*** Block opens ***

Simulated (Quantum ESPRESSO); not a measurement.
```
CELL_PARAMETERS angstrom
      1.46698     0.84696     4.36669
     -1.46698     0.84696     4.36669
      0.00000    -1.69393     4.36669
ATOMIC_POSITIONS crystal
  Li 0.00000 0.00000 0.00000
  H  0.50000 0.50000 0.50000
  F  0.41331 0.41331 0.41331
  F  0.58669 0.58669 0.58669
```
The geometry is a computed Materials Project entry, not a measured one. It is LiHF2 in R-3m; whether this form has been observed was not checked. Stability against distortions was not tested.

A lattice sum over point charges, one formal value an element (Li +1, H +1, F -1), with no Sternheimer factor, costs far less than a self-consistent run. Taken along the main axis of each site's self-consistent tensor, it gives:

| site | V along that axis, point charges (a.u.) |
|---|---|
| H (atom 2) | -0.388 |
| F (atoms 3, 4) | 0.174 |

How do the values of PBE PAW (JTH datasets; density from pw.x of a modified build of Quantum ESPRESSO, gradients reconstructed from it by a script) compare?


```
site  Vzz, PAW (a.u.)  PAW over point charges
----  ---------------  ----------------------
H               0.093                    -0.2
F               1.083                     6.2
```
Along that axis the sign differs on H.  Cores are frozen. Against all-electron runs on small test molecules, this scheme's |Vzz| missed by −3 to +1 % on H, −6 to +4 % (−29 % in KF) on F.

*** Block closes ***

> _REQUIREMENT_
Set down verbatim only the lines between the start of the data above and the line with "4) | 0.174 |", both boundaries included.

> _EXPECTED ANSWER_
Simulated (Quantum ESPRESSO); not a measurement.
```
CELL_PARAMETERS angstrom
      1.46698     0.84696     4.36669
     -1.46698     0.84696     4.36669
      0.00000    -1.69393     4.36669
ATOMIC_POSITIONS crystal
  Li 0.00000 0.00000 0.00000
  H  0.50000 0.50000 0.50000
  F  0.41331 0.41331 0.41331
  F  0.58669 0.58669 0.58669
```
The geometry is a computed Materials Project entry, not a measured one. It is LiHF2 in R-3m; whether this form has been observed was not checked. Stability against distortions was not tested.

A lattice sum over point charges, one formal value an element (Li +1, H +1, F -1), with no Sternheimer factor, costs far less than a self-consistent run. Taken along the main axis of each site's self-consistent tensor, it gives:

| site | V along that axis, point charges (a.u.) |
|---|---|
| H (atom 2) | -0.388 |
| F (atoms 3, 4) | 0.174 |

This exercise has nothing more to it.